-------
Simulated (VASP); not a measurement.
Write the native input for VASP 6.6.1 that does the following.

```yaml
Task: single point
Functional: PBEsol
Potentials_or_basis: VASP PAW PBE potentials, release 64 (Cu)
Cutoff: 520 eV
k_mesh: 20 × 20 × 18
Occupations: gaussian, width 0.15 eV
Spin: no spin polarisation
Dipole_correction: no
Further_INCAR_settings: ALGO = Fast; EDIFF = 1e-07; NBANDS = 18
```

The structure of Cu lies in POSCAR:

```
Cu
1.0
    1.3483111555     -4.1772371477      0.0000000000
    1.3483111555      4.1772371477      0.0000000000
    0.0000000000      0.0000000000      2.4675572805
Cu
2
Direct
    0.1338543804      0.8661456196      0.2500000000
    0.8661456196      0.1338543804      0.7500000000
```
-------

REQUIREMENT: Output the records once more, exactly as they stand.

TASK RESULT:
Simulated (VASP); not a measurement.
Write the native input for VASP 6.6.1 that does the following.

```yaml
Task: single point
Functional: PBEsol
Potentials_or_basis: VASP PAW PBE potentials, release 64 (Cu)
Cutoff: 520 eV
k_mesh: 20 × 20 × 18
Occupations: gaussian, width 0.15 eV
Spin: no spin polarisation
Dipole_correction: no
Further_INCAR_settings: ALGO = Fast; EDIFF = 1e-07; NBANDS = 18
```

The structure of Cu lies in POSCAR:

```
Cu
1.0
    1.3483111555     -4.1772371477      0.0000000000
    1.3483111555      4.1772371477      0.0000000000
    0.0000000000      0.0000000000      2.4675572805
Cu
2
Direct
    0.1338543804      0.8661456196      0.2500000000
    0.8661456196      0.1338543804      0.7500000000
```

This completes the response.